=== Work request ===
Scan the records below for the line with "The calculation used" and the line with "Describe the electrostatic potential map.". Repeat those two lines and every line between them exactly, and nothing else.

** Supplied records follows **

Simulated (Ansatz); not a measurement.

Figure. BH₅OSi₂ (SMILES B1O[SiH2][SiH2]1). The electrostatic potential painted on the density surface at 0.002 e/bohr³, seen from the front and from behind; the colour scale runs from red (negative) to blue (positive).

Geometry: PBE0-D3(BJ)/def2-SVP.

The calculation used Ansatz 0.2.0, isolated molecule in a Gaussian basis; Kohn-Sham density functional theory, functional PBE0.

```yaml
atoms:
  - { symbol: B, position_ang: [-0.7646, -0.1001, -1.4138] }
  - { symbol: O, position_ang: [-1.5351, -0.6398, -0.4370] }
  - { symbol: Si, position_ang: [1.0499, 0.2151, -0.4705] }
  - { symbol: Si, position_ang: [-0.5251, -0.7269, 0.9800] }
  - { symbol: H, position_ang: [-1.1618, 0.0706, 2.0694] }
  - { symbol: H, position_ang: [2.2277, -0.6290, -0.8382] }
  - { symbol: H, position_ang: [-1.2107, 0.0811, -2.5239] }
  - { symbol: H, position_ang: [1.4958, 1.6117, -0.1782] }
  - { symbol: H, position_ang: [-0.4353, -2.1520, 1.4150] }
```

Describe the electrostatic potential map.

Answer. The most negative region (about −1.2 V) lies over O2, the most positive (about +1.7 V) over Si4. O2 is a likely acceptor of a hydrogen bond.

** End of Supplied records **

=== Written response ===
The calculation used Ansatz 0.2.0, isolated molecule in a Gaussian basis; Kohn-Sham density functional theory, functional PBE0.

```yaml
atoms:
  - { symbol: B, position_ang: [-0.7646, -0.1001, -1.4138] }
  - { symbol: O, position_ang: [-1.5351, -0.6398, -0.4370] }
  - { symbol: Si, position_ang: [1.0499, 0.2151, -0.4705] }
  - { symbol: Si, position_ang: [-0.5251, -0.7269, 0.9800] }
  - { symbol: H, position_ang: [-1.1618, 0.0706, 2.0694] }
  - { symbol: H, position_ang: [2.2277, -0.6290, -0.8382] }
  - { symbol: H, position_ang: [-1.2107, 0.0811, -2.5239] }
  - { symbol: H, position_ang: [1.4958, 1.6117, -0.1782] }
  - { symbol: H, position_ang: [-0.4353, -2.1520, 1.4150] }
```

Describe the electrostatic potential map.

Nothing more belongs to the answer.